= BRIEF =
Retype all the records with nothing changed.

[[ EXERCISE DATA open ]]

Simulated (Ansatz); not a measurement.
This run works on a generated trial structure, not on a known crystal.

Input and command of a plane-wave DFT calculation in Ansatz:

[[ EXERCISE DATA closed ]]

= TASK OUTPUT =
Simulated (Ansatz); not a measurement.
This run works on a generated trial structure, not on a known crystal.

Input and command of a plane-wave DFT calculation in Ansatz:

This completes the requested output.